◆ **Task item**: Reproduce the lines of the listing exactly, beginning at the top, until the line with "- Volume per atom: 9.62 Å³" has been reproduced too.

◆ **Dataset content**:
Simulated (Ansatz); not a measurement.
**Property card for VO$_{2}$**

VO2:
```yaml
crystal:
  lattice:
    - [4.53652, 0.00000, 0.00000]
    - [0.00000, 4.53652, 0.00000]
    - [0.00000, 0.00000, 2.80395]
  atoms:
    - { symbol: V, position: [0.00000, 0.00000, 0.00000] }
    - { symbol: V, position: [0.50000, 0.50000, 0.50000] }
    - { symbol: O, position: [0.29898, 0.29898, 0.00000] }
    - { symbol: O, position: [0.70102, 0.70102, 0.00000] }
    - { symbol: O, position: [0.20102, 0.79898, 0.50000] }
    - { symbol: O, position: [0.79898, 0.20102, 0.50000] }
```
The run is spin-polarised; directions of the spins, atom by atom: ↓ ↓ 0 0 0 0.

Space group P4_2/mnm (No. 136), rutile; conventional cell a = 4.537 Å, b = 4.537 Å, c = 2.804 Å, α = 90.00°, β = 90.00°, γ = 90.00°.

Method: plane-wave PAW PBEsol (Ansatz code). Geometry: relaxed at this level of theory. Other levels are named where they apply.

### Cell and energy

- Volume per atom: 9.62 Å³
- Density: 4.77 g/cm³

◆ **Task solution**:
Simulated (Ansatz); not a measurement.
**Property card for VO$_{2}$**

VO2:
```yaml
crystal:
  lattice:
    - [4.53652, 0.00000, 0.00000]
    - [0.00000, 4.53652, 0.00000]
    - [0.00000, 0.00000, 2.80395]
  atoms:
    - { symbol: V, position: [0.00000, 0.00000, 0.00000] }
    - { symbol: V, position: [0.50000, 0.50000, 0.50000] }
    - { symbol: O, position: [0.29898, 0.29898, 0.00000] }
    - { symbol: O, position: [0.70102, 0.70102, 0.00000] }
    - { symbol: O, position: [0.20102, 0.79898, 0.50000] }
    - { symbol: O, position: [0.79898, 0.20102, 0.50000] }
```
The run is spin-polarised; directions of the spins, atom by atom: ↓ ↓ 0 0 0 0.

Space group P4_2/mnm (No. 136), rutile; conventional cell a = 4.537 Å, b = 4.537 Å, c = 2.804 Å, α = 90.00°, β = 90.00°, γ = 90.00°.

Method: plane-wave PAW PBEsol (Ansatz code). Geometry: relaxed at this level of theory. Other levels are named where they apply.

### Cell and energy

- Volume per atom: 9.62 Å³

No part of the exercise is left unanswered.